Reproduce the following entries verbatim, each one complete.

*** Record excerpts

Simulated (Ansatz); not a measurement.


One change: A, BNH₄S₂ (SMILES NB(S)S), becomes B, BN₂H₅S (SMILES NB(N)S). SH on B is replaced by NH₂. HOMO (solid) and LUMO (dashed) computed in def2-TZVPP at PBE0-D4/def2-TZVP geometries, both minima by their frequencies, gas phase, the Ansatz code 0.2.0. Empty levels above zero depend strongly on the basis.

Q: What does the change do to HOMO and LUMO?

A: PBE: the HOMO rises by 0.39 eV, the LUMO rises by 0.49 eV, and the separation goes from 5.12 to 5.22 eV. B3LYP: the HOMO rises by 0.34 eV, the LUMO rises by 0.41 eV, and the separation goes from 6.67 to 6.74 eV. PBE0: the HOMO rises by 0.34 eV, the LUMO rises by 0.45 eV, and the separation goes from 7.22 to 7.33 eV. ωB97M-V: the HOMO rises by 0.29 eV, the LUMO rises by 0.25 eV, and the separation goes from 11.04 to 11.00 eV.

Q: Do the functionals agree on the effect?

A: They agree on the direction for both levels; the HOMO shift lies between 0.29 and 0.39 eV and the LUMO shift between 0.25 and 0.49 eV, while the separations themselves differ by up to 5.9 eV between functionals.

******

Problem solution:
Simulated (Ansatz); not a measurement.


One change: A, BNH₄S₂ (SMILES NB(S)S), becomes B, BN₂H₅S (SMILES NB(N)S). SH on B is replaced by NH₂. HOMO (solid) and LUMO (dashed) computed in def2-TZVPP at PBE0-D4/def2-TZVP geometries, both minima by their frequencies, gas phase, the Ansatz code 0.2.0. Empty levels above zero depend strongly on the basis.

Q: What does the change do to HOMO and LUMO?

A: PBE: the HOMO rises by 0.39 eV, the LUMO rises by 0.49 eV, and the separation goes from 5.12 to 5.22 eV. B3LYP: the HOMO rises by 0.34 eV, the LUMO rises by 0.41 eV, and the separation goes from 6.67 to 6.74 eV. PBE0: the HOMO rises by 0.34 eV, the LUMO rises by 0.45 eV, and the separation goes from 7.22 to 7.33 eV. ωB97M-V: the HOMO rises by 0.29 eV, the LUMO rises by 0.25 eV, and the separation goes from 11.04 to 11.00 eV.

Q: Do the functionals agree on the effect?

A: They agree on the direction for both levels; the HOMO shift lies between 0.29 and 0.39 eV and the LUMO shift between 0.25 and 0.49 eV, while the separations themselves differ by up to 5.9 eV between functionals.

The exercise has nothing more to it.